Required action.
Repeat, please, only the lines from the top of the data down to the line with "H 6 | 0.90 |"; include both of those lines.

Information shown.

<<<<

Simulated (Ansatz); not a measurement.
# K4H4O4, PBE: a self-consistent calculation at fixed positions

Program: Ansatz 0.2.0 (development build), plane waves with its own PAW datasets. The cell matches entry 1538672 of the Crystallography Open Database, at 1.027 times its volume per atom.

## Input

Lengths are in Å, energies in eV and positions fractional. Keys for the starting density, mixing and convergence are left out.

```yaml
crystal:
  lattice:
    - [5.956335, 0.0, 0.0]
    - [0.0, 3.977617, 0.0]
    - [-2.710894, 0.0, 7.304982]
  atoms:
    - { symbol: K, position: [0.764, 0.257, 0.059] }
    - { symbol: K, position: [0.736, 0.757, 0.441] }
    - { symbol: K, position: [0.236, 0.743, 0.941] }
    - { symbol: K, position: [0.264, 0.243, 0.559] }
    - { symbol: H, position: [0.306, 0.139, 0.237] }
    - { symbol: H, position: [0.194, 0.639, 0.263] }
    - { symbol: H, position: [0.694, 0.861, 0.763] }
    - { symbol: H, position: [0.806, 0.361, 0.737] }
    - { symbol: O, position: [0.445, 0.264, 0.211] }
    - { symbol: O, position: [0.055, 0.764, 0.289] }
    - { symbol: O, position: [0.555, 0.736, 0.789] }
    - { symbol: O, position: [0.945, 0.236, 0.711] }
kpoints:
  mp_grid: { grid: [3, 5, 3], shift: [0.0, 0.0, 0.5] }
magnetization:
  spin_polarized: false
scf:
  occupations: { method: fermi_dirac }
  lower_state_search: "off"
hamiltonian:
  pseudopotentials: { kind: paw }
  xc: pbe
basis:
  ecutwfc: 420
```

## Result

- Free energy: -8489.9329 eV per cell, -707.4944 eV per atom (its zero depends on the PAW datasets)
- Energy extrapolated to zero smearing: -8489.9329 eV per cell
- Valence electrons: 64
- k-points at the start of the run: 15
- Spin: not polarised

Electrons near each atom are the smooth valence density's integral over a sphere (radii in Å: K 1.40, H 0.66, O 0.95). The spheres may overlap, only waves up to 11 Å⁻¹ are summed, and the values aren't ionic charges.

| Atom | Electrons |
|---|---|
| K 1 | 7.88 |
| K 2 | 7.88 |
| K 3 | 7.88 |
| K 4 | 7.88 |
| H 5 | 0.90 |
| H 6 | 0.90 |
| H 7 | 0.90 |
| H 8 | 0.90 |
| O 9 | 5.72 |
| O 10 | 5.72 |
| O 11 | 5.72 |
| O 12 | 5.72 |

>>>>

Reply.
Simulated (Ansatz); not a measurement.
# K4H4O4, PBE: a self-consistent calculation at fixed positions

Program: Ansatz 0.2.0 (development build), plane waves with its own PAW datasets. The cell matches entry 1538672 of the Crystallography Open Database, at 1.027 times its volume per atom.

## Input

Lengths are in Å, energies in eV and positions fractional. Keys for the starting density, mixing and convergence are left out.

```yaml
crystal:
  lattice:
    - [5.956335, 0.0, 0.0]
    - [0.0, 3.977617, 0.0]
    - [-2.710894, 0.0, 7.304982]
  atoms:
    - { symbol: K, position: [0.764, 0.257, 0.059] }
    - { symbol: K, position: [0.736, 0.757, 0.441] }
    - { symbol: K, position: [0.236, 0.743, 0.941] }
    - { symbol: K, position: [0.264, 0.243, 0.559] }
    - { symbol: H, position: [0.306, 0.139, 0.237] }
    - { symbol: H, position: [0.194, 0.639, 0.263] }
    - { symbol: H, position: [0.694, 0.861, 0.763] }
    - { symbol: H, position: [0.806, 0.361, 0.737] }
    - { symbol: O, position: [0.445, 0.264, 0.211] }
    - { symbol: O, position: [0.055, 0.764, 0.289] }
    - { symbol: O, position: [0.555, 0.736, 0.789] }
    - { symbol: O, position: [0.945, 0.236, 0.711] }
kpoints:
  mp_grid: { grid: [3, 5, 3], shift: [0.0, 0.0, 0.5] }
magnetization:
  spin_polarized: false
scf:
  occupations: { method: fermi_dirac }
  lower_state_search: "off"
hamiltonian:
  pseudopotentials: { kind: paw }
  xc: pbe
basis:
  ecutwfc: 420
```

## Result

- Free energy: -8489.9329 eV per cell, -707.4944 eV per atom (its zero depends on the PAW datasets)
- Energy extrapolated to zero smearing: -8489.9329 eV per cell
- Valence electrons: 64
- k-points at the start of the run: 15
- Spin: not polarised

Electrons near each atom are the smooth valence density's integral over a sphere (radii in Å: K 1.40, H 0.66, O 0.95). The spheres may overlap, only waves up to 11 Å⁻¹ are summed, and the values aren't ionic charges.

| Atom | Electrons |
|---|---|
| K 1 | 7.88 |
| K 2 | 7.88 |
| K 3 | 7.88 |
| K 4 | 7.88 |
| H 5 | 0.90 |
| H 6 | 0.90 |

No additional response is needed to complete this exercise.